• [REQUIRED ACTION] Please reproduce the listing in its entirety, exactly as shown.

Content starts

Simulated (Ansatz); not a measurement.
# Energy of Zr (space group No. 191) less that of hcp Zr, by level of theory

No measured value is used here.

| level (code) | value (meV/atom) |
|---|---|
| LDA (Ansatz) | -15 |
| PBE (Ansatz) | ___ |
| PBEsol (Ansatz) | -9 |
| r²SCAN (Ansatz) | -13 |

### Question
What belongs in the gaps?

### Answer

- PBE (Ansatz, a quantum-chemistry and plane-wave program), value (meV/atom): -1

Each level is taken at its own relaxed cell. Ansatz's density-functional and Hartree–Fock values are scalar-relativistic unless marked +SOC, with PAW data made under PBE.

Content ends

• [YOUR SOLUTION]
Simulated (Ansatz); not a measurement.
# Energy of Zr (space group No. 191) less that of hcp Zr, by level of theory

No measured value is used here.

| level (code) | value (meV/atom) |
|---|---|
| LDA (Ansatz) | -15 |
| PBE (Ansatz) | ___ |
| PBEsol (Ansatz) | -9 |
| r²SCAN (Ansatz) | -13 |

### Question
What belongs in the gaps?

### Answer

- PBE (Ansatz, a quantum-chemistry and plane-wave program), value (meV/atom): -1

Each level is taken at its own relaxed cell. Ansatz's density-functional and Hartree–Fock values are scalar-relativistic unless marked +SOC, with PAW data made under PBE.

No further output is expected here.